:: WORK TASK ::
Exactly as written, restate the material below from its first line through the line containing "600 atoms of", and stop there.

Start of Block

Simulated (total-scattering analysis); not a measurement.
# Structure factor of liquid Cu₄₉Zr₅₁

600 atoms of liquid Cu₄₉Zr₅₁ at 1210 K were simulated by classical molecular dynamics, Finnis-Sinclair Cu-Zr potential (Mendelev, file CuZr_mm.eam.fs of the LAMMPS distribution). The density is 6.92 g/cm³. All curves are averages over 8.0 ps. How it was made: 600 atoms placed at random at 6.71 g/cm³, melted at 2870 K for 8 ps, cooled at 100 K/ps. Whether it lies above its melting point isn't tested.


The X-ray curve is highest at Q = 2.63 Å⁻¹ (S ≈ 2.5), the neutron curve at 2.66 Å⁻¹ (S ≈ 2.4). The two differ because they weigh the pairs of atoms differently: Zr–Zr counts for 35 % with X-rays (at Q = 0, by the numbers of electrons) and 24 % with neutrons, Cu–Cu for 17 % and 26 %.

End of Block

:: EXPECTED ANSWER ::
Simulated (total-scattering analysis); not a measurement.
# Structure factor of liquid Cu₄₉Zr₅₁

600 atoms of liquid Cu₄₉Zr₅₁ at 1210 K were simulated by classical molecular dynamics, Finnis-Sinclair Cu-Zr potential (Mendelev, file CuZr_mm.eam.fs of the LAMMPS distribution). The density is 6.92 g/cm³. All curves are averages over 8.0 ps. How it was made: 600 atoms placed at random at 6.71 g/cm³, melted at 2870 K for 8 ps, cooled at 100 K/ps. Whether it lies above its melting point isn't tested.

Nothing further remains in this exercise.